▶ TASK ITEM:
In this exercise, every entry is to be transcribed exactly as written.

▶ DATASET EXCERPTS:
##############################

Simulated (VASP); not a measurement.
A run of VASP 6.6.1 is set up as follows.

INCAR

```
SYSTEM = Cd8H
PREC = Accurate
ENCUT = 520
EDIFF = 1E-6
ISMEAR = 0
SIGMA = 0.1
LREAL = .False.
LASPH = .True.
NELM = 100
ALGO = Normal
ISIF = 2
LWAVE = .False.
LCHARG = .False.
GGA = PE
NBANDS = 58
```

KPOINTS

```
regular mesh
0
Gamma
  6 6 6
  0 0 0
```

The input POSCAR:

##############################

▶ EXERCISE ANSWER:
Simulated (VASP); not a measurement.
A run of VASP 6.6.1 is set up as follows.

INCAR

```
SYSTEM = Cd8H
PREC = Accurate
ENCUT = 520
EDIFF = 1E-6
ISMEAR = 0
SIGMA = 0.1
LREAL = .False.
LASPH = .True.
NELM = 100
ALGO = Normal
ISIF = 2
LWAVE = .False.
LCHARG = .False.
GGA = PE
NBANDS = 58
```

KPOINTS

```
regular mesh
0
Gamma
  6 6 6
  0 0 0
```

The input POSCAR:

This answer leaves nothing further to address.